## Work request:
Every record, from the first line to the last, needs to be given again exactly.

## Data supplied:
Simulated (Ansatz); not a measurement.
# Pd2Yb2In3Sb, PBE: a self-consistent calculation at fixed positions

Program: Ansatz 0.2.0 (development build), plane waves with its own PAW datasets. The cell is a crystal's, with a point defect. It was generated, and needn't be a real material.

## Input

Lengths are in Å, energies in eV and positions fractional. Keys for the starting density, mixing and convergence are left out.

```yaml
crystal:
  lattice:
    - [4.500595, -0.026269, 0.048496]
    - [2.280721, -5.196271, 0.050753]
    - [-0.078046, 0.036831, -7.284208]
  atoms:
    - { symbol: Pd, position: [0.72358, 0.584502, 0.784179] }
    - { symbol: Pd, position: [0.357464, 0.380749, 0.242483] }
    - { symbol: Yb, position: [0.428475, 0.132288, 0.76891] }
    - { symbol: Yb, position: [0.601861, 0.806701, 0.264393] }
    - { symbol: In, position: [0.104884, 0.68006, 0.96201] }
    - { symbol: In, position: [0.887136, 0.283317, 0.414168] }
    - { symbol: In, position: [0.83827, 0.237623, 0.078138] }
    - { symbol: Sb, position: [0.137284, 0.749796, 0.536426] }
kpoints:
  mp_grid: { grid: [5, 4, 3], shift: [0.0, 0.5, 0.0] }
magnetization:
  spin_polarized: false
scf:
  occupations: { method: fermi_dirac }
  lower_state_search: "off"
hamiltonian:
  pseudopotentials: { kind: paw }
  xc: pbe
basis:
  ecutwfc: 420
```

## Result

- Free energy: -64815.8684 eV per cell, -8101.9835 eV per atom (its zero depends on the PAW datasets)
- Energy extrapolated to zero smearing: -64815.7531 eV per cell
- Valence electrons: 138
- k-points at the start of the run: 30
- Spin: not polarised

## Exercise output:
Simulated (Ansatz); not a measurement.
# Pd2Yb2In3Sb, PBE: a self-consistent calculation at fixed positions

Program: Ansatz 0.2.0 (development build), plane waves with its own PAW datasets. The cell is a crystal's, with a point defect. It was generated, and needn't be a real material.

## Input

Lengths are in Å, energies in eV and positions fractional. Keys for the starting density, mixing and convergence are left out.

```yaml
crystal:
  lattice:
    - [4.500595, -0.026269, 0.048496]
    - [2.280721, -5.196271, 0.050753]
    - [-0.078046, 0.036831, -7.284208]
  atoms:
    - { symbol: Pd, position: [0.72358, 0.584502, 0.784179] }
    - { symbol: Pd, position: [0.357464, 0.380749, 0.242483] }
    - { symbol: Yb, position: [0.428475, 0.132288, 0.76891] }
    - { symbol: Yb, position: [0.601861, 0.806701, 0.264393] }
    - { symbol: In, position: [0.104884, 0.68006, 0.96201] }
    - { symbol: In, position: [0.887136, 0.283317, 0.414168] }
    - { symbol: In, position: [0.83827, 0.237623, 0.078138] }
    - { symbol: Sb, position: [0.137284, 0.749796, 0.536426] }
kpoints:
  mp_grid: { grid: [5, 4, 3], shift: [0.0, 0.5, 0.0] }
magnetization:
  spin_polarized: false
scf:
  occupations: { method: fermi_dirac }
  lower_state_search: "off"
hamiltonian:
  pseudopotentials: { kind: paw }
  xc: pbe
basis:
  ecutwfc: 420
```

## Result

- Free energy: -64815.8684 eV per cell, -8101.9835 eV per atom (its zero depends on the PAW datasets)
- Energy extrapolated to zero smearing: -64815.7531 eV per cell
- Valence electrons: 138
- k-points at the start of the run: 30
- Spin: not polarised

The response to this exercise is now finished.